Data for analysis =>
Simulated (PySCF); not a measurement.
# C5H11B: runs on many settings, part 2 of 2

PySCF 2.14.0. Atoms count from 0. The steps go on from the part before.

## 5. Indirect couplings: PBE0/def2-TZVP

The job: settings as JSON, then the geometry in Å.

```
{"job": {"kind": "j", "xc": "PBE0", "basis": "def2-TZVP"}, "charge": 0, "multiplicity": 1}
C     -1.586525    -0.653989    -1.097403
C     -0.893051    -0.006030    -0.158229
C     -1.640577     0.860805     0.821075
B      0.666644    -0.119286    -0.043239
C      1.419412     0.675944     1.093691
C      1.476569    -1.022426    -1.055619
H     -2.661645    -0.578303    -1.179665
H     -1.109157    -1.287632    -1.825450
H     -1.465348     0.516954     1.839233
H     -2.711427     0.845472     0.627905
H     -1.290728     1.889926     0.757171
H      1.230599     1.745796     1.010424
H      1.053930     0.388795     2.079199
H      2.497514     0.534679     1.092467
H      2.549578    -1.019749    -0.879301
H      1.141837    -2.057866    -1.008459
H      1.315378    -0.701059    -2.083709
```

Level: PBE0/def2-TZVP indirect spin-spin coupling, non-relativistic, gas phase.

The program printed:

Action item => Reproduce exactly the stretch of the material above that starts at the line with "The job: settings" and ends at the line with "Level: PBE0/def2-TZVP indirect", both included, and nothing else.

Solution =>
The job: settings as JSON, then the geometry in Å.

```
{"job": {"kind": "j", "xc": "PBE0", "basis": "def2-TZVP"}, "charge": 0, "multiplicity": 1}
C     -1.586525    -0.653989    -1.097403
C     -0.893051    -0.006030    -0.158229
C     -1.640577     0.860805     0.821075
B      0.666644    -0.119286    -0.043239
C      1.419412     0.675944     1.093691
C      1.476569    -1.022426    -1.055619
H     -2.661645    -0.578303    -1.179665
H     -1.109157    -1.287632    -1.825450
H     -1.465348     0.516954     1.839233
H     -2.711427     0.845472     0.627905
H     -1.290728     1.889926     0.757171
H      1.230599     1.745796     1.010424
H      1.053930     0.388795     2.079199
H      2.497514     0.534679     1.092467
H      2.549578    -1.019749    -0.879301
H      1.141837    -2.057866    -1.008459
H      1.315378    -0.701059    -2.083709
```

Level: PBE0/def2-TZVP indirect spin-spin coupling, non-relativistic, gas phase.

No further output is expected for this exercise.